┌─ DATA RECORDS
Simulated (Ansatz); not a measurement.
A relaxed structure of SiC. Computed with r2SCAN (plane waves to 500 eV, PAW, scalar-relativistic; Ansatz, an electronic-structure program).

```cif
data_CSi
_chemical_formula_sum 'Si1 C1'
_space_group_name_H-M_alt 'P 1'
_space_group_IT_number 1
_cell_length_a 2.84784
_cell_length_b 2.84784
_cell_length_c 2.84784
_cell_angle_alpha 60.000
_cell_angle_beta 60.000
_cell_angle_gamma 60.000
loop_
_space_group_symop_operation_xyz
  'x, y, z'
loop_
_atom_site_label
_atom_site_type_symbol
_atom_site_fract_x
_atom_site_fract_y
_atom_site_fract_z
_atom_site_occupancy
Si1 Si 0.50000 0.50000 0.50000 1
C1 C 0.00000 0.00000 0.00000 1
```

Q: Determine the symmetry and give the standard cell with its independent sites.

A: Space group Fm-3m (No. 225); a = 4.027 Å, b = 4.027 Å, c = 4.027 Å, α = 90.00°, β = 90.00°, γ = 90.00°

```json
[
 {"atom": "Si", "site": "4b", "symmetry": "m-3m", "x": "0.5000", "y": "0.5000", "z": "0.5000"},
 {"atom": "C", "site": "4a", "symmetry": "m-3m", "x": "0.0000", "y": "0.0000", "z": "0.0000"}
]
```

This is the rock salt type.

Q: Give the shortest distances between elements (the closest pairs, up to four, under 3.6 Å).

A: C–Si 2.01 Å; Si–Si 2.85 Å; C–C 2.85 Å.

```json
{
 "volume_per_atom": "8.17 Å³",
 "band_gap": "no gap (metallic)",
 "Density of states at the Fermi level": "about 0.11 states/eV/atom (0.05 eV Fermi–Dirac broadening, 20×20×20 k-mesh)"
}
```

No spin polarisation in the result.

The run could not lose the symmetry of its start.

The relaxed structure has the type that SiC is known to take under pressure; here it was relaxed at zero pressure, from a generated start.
└─

Give back, exactly as written, the stretch from the line with "No spin polarisation in the result." through the line with "The run could", and no other lines from the records above.

TASK RESULT —
No spin polarisation in the result.

The run could not lose the symmetry of its start.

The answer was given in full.